/---

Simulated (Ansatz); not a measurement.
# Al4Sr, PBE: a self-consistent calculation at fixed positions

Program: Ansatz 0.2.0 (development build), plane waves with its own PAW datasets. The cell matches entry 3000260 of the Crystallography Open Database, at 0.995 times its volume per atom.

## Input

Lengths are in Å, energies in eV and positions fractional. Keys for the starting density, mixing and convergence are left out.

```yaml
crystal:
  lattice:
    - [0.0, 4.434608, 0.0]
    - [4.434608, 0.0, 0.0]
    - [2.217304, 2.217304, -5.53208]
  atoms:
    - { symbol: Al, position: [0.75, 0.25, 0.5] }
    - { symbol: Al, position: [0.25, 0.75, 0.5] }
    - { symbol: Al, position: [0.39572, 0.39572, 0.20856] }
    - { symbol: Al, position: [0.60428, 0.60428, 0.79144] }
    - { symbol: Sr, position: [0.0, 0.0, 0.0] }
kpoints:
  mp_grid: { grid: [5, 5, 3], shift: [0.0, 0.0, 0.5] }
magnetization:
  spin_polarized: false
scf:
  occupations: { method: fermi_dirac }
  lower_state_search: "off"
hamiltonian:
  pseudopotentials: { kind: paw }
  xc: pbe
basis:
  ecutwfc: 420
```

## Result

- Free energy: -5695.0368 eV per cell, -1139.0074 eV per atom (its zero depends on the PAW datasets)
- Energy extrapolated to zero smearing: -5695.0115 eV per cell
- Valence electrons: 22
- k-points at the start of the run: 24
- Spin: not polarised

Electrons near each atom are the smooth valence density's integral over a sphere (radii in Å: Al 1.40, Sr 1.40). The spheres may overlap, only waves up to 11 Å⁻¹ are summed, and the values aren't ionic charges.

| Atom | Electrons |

\---

> _Work order_:
From the material above, copy exactly the lines between the line holding "- Free energy: -5695.0368" and the line holding "- Spin: not polarised", inclusive, and only those.

> _Written answer_:
- Free energy: -5695.0368 eV per cell, -1139.0074 eV per atom (its zero depends on the PAW datasets)
- Energy extrapolated to zero smearing: -5695.0115 eV per cell
- Valence electrons: 22
- k-points at the start of the run: 24
- Spin: not polarised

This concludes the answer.